Raw data —
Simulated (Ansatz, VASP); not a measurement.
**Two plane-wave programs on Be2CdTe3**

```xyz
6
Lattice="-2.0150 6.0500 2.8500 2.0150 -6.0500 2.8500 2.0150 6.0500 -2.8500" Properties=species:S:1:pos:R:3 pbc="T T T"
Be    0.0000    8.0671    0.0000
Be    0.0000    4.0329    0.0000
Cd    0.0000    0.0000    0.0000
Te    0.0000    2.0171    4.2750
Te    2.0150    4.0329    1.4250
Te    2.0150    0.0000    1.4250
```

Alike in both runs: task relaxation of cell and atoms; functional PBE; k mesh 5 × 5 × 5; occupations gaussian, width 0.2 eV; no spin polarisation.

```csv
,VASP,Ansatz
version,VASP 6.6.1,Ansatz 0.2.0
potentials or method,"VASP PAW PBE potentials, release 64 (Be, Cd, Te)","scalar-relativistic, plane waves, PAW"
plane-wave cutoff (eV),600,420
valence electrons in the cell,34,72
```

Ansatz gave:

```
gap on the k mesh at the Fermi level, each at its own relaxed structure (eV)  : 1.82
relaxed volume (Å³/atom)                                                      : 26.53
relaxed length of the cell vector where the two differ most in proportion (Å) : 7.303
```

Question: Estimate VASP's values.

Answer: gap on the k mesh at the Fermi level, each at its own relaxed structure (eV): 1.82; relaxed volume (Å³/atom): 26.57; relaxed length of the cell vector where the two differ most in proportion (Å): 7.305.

Assigned task —
Reproduce every line of the data without changing a word.

Expected answer —
Simulated (Ansatz, VASP); not a measurement.
**Two plane-wave programs on Be2CdTe3**

```xyz
6
Lattice="-2.0150 6.0500 2.8500 2.0150 -6.0500 2.8500 2.0150 6.0500 -2.8500" Properties=species:S:1:pos:R:3 pbc="T T T"
Be    0.0000    8.0671    0.0000
Be    0.0000    4.0329    0.0000
Cd    0.0000    0.0000    0.0000
Te    0.0000    2.0171    4.2750
Te    2.0150    4.0329    1.4250
Te    2.0150    0.0000    1.4250
```

Alike in both runs: task relaxation of cell and atoms; functional PBE; k mesh 5 × 5 × 5; occupations gaussian, width 0.2 eV; no spin polarisation.

```csv
,VASP,Ansatz
version,VASP 6.6.1,Ansatz 0.2.0
potentials or method,"VASP PAW PBE potentials, release 64 (Be, Cd, Te)","scalar-relativistic, plane waves, PAW"
plane-wave cutoff (eV),600,420
valence electrons in the cell,34,72
```

Ansatz gave:

```
gap on the k mesh at the Fermi level, each at its own relaxed structure (eV)  : 1.82
relaxed volume (Å³/atom)                                                      : 26.53
relaxed length of the cell vector where the two differ most in proportion (Å) : 7.303
```

Question: Estimate VASP's values.

Answer: gap on the k mesh at the Fermi level, each at its own relaxed structure (eV): 1.82; relaxed volume (Å³/atom): 26.57; relaxed length of the cell vector where the two differ most in proportion (Å): 7.305.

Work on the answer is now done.